_Dataset_:
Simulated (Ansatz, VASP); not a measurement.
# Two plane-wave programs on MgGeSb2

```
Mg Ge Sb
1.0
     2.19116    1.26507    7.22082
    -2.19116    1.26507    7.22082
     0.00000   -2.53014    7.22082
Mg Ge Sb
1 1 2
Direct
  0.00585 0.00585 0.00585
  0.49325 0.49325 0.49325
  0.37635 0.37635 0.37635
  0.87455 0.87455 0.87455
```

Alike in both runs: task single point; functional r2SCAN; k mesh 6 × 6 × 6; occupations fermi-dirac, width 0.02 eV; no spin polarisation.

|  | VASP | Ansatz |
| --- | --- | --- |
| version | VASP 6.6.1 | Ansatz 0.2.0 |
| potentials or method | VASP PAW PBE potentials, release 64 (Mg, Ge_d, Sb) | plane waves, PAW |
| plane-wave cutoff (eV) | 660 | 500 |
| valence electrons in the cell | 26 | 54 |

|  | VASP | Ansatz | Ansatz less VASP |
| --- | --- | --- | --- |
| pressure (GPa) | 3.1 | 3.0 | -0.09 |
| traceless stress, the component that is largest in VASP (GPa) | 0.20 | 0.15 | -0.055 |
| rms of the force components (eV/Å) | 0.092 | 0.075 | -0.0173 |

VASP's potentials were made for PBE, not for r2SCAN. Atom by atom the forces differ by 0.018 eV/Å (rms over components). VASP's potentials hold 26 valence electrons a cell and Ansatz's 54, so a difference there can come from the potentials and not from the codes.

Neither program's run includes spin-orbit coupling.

_Task item_: Above are the records. Print exactly, and only, the lines from the line with "waves, PAW |" to the line with "VASP's potentials were", both inclusive.

_Written answer_:
| potentials or method | VASP PAW PBE potentials, release 64 (Mg, Ge_d, Sb) | plane waves, PAW |
| plane-wave cutoff (eV) | 660 | 500 |
| valence electrons in the cell | 26 | 54 |

|  | VASP | Ansatz | Ansatz less VASP |
| --- | --- | --- | --- |
| pressure (GPa) | 3.1 | 3.0 | -0.09 |
| traceless stress, the component that is largest in VASP (GPa) | 0.20 | 0.15 | -0.055 |
| rms of the force components (eV/Å) | 0.092 | 0.075 | -0.0173 |

VASP's potentials were made for PBE, not for r2SCAN. Atom by atom the forces differ by 0.018 eV/Å (rms over components). VASP's potentials hold 26 valence electrons a cell and Ansatz's 54, so a difference there can come from the potentials and not from the codes.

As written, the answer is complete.